===== Records provided
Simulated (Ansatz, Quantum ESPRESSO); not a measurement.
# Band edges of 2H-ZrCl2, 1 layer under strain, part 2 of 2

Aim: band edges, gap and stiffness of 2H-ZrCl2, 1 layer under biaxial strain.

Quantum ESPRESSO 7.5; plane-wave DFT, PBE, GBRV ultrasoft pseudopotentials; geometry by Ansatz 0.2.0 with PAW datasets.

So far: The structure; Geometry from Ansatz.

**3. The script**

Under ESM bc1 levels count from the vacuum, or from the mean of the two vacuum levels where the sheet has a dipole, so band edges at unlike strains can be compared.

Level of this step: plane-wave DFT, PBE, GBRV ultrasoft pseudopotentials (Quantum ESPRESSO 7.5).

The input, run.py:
==========

▶ **Action item**
Output the listing verbatim through the "Level of this" line.

▶ **Exercise solution**
Simulated (Ansatz, Quantum ESPRESSO); not a measurement.
# Band edges of 2H-ZrCl2, 1 layer under strain, part 2 of 2

Aim: band edges, gap and stiffness of 2H-ZrCl2, 1 layer under biaxial strain.

Quantum ESPRESSO 7.5; plane-wave DFT, PBE, GBRV ultrasoft pseudopotentials; geometry by Ansatz 0.2.0 with PAW datasets.

So far: The structure; Geometry from Ansatz.

**3. The script**

Under ESM bc1 levels count from the vacuum, or from the mean of the two vacuum levels where the sheet has a dipole, so band edges at unlike strains can be compared.

Level of this step: plane-wave DFT, PBE, GBRV ultrasoft pseudopotentials (Quantum ESPRESSO 7.5).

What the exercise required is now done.